Work item:
Transcribe, verbatim, every line from the start of the entries through the line that contains "Task: The settings"; include both boundary lines and omit all others.

:: Excerpted data

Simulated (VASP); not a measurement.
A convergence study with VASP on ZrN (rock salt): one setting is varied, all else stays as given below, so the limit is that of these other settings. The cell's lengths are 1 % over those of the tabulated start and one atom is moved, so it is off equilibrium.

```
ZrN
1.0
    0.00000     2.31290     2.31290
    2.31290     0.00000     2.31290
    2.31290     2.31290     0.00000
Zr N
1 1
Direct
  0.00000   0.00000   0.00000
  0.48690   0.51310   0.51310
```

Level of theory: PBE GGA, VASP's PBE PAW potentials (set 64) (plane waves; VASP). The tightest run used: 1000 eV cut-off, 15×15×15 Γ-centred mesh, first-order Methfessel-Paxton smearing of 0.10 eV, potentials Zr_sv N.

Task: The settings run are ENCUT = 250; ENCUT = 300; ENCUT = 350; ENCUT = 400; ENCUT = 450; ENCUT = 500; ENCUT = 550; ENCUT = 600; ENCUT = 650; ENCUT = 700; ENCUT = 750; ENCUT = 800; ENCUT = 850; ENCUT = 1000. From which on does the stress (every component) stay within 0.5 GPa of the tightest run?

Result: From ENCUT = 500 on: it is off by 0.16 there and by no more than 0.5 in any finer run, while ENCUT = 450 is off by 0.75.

::::

Exercise answer:
Simulated (VASP); not a measurement.
A convergence study with VASP on ZrN (rock salt): one setting is varied, all else stays as given below, so the limit is that of these other settings. The cell's lengths are 1 % over those of the tabulated start and one atom is moved, so it is off equilibrium.

```
ZrN
1.0
    0.00000     2.31290     2.31290
    2.31290     0.00000     2.31290
    2.31290     2.31290     0.00000
Zr N
1 1
Direct
  0.00000   0.00000   0.00000
  0.48690   0.51310   0.51310
```

Level of theory: PBE GGA, VASP's PBE PAW potentials (set 64) (plane waves; VASP). The tightest run used: 1000 eV cut-off, 15×15×15 Γ-centred mesh, first-order Methfessel-Paxton smearing of 0.10 eV, potentials Zr_sv N.

Task: The settings run are ENCUT = 250; ENCUT = 300; ENCUT = 350; ENCUT = 400; ENCUT = 450; ENCUT = 500; ENCUT = 550; ENCUT = 600; ENCUT = 650; ENCUT = 700; ENCUT = 750; ENCUT = 800; ENCUT = 850; ENCUT = 1000. From which on does the stress (every component) stay within 0.5 GPa of the tightest run?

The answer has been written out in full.